> [INPUT DATA]
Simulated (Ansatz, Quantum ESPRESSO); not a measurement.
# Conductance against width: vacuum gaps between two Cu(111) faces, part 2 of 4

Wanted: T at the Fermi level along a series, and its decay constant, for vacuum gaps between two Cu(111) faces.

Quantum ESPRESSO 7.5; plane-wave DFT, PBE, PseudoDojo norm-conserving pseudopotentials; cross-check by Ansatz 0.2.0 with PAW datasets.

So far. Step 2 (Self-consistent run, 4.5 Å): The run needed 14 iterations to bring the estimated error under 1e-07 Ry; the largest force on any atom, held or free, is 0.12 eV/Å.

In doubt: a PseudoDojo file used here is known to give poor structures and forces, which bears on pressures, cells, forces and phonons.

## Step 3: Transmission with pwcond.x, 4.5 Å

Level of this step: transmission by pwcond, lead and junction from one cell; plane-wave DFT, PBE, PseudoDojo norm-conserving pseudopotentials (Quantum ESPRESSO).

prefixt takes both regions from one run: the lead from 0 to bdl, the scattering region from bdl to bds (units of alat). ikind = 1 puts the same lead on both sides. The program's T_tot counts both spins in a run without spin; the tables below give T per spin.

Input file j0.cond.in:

> [ACTIVITY]
Your output should be an exact copy of the lines from the top of the listing above to the line with "Quantum ESPRESSO 7.5;", both ends included.

> [TASK OUTPUT]
Simulated (Ansatz, Quantum ESPRESSO); not a measurement.
# Conductance against width: vacuum gaps between two Cu(111) faces, part 2 of 4

Wanted: T at the Fermi level along a series, and its decay constant, for vacuum gaps between two Cu(111) faces.

Quantum ESPRESSO 7.5; plane-wave DFT, PBE, PseudoDojo norm-conserving pseudopotentials; cross-check by Ansatz 0.2.0 with PAW datasets.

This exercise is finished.